**INFORMATION PROVIDED**
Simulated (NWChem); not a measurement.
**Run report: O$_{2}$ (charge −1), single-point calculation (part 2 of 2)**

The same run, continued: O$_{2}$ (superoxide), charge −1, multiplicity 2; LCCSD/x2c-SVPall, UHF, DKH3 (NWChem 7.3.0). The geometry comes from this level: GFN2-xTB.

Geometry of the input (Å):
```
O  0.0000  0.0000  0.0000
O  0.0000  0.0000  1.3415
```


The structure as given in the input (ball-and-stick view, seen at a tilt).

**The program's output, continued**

**REQUIREMENT**
Repeat exactly the lines that run from the opening of the listing through the line holding "The structure as". Leave out everything else.

**REPLY**
Simulated (NWChem); not a measurement.
**Run report: O$_{2}$ (charge −1), single-point calculation (part 2 of 2)**

The same run, continued: O$_{2}$ (superoxide), charge −1, multiplicity 2; LCCSD/x2c-SVPall, UHF, DKH3 (NWChem 7.3.0). The geometry comes from this level: GFN2-xTB.

Geometry of the input (Å):
```
O  0.0000  0.0000  0.0000
O  0.0000  0.0000  1.3415
```


The structure as given in the input (ball-and-stick view, seen at a tilt).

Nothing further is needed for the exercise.